→ **Material shown**
---+---

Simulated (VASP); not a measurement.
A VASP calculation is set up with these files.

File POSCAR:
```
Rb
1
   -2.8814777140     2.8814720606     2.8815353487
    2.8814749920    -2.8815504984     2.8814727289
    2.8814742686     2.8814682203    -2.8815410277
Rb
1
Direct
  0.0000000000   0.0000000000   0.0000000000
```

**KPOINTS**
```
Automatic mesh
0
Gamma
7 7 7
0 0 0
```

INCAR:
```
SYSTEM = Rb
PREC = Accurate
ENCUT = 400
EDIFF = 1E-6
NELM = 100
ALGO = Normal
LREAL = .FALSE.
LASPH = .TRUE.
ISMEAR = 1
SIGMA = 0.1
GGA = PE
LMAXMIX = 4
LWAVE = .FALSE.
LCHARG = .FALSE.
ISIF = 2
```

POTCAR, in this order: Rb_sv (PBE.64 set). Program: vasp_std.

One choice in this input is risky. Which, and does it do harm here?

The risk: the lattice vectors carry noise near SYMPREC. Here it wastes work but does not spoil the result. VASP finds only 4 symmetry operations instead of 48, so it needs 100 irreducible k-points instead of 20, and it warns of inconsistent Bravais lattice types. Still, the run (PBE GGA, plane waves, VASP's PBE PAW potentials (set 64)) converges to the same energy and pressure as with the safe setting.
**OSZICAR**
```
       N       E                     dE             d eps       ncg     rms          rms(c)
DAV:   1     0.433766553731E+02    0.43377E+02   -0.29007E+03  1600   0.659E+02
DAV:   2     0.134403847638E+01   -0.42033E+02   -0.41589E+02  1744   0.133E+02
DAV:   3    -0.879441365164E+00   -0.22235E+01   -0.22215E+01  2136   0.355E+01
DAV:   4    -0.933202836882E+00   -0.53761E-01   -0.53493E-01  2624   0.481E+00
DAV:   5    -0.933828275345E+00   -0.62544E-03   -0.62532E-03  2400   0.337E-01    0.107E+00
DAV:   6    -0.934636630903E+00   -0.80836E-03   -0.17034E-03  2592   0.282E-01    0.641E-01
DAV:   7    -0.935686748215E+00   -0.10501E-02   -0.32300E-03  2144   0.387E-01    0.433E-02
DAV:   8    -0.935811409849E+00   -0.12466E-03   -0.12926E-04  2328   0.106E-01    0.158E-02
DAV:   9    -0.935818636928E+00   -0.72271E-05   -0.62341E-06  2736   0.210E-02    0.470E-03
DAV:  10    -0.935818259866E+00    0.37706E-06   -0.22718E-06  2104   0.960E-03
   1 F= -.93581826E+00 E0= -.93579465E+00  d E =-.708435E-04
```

---+---

→ **Work request**
Each line from the start of the listing above through the line containing "POTCAR, in this" must be reproduced exactly. Leave out the rest.

→ **Your response**
Simulated (VASP); not a measurement.
A VASP calculation is set up with these files.

File POSCAR:
```
Rb
1
   -2.8814777140     2.8814720606     2.8815353487
    2.8814749920    -2.8815504984     2.8814727289
    2.8814742686     2.8814682203    -2.8815410277
Rb
1
Direct
  0.0000000000   0.0000000000   0.0000000000
```

**KPOINTS**
```
Automatic mesh
0
Gamma
7 7 7
0 0 0
```

INCAR:
```
SYSTEM = Rb
PREC = Accurate
ENCUT = 400
EDIFF = 1E-6
NELM = 100
ALGO = Normal
LREAL = .FALSE.
LASPH = .TRUE.
ISMEAR = 1
SIGMA = 0.1
GGA = PE
LMAXMIX = 4
LWAVE = .FALSE.
LCHARG = .FALSE.
ISIF = 2
```

POTCAR, in this order: Rb_sv (PBE.64 set). Program: vasp_std.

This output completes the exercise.